**Dataset content:**
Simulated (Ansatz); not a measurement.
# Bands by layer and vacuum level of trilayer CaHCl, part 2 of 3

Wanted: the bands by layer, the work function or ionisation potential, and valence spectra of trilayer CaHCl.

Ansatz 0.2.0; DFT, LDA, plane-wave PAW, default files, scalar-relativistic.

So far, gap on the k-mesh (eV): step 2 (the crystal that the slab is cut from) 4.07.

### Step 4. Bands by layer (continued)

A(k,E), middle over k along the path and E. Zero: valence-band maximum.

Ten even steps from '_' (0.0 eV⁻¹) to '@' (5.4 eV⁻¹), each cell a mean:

**Requirement:**
Reproduce all of the data exactly as given.

**Written answer:**
Simulated (Ansatz); not a measurement.
# Bands by layer and vacuum level of trilayer CaHCl, part 2 of 3

Wanted: the bands by layer, the work function or ionisation potential, and valence spectra of trilayer CaHCl.

Ansatz 0.2.0; DFT, LDA, plane-wave PAW, default files, scalar-relativistic.

So far, gap on the k-mesh (eV): step 2 (the crystal that the slab is cut from) 4.07.

### Step 4. Bands by layer (continued)

A(k,E), middle over k along the path and E. Zero: valence-band maximum.

Ten even steps from '_' (0.0 eV⁻¹) to '@' (5.4 eV⁻¹), each cell a mean:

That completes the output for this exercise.